# # # # # # #

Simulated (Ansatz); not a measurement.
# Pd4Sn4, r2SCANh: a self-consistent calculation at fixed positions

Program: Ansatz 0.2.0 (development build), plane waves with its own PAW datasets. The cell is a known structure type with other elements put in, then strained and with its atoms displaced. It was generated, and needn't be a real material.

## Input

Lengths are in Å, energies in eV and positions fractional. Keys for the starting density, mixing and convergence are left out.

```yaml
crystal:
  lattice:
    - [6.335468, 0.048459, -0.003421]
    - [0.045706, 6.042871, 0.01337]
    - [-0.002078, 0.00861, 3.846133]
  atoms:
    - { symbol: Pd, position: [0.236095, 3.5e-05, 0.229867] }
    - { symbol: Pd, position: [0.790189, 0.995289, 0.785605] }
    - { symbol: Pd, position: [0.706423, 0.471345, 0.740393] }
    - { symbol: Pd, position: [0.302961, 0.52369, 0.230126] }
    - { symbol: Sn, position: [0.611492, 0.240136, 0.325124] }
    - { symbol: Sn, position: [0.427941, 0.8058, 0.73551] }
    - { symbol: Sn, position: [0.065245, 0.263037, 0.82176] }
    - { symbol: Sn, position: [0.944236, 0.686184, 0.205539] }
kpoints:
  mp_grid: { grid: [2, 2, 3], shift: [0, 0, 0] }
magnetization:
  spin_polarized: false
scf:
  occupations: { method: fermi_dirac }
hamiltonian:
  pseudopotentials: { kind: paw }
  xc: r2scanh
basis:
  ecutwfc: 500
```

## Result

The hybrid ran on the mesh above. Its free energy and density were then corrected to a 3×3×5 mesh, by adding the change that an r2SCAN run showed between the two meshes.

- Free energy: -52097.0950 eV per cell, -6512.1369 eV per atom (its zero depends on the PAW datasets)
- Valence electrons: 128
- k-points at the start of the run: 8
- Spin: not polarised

# # # # # # #

Work order → Repeat exactly the lines that run from the opening of the listing through the line holding "# Pd4Sn4, r2SCANh: a". Leave out everything else.

Task solution →
Simulated (Ansatz); not a measurement.
# Pd4Sn4, r2SCANh: a self-consistent calculation at fixed positions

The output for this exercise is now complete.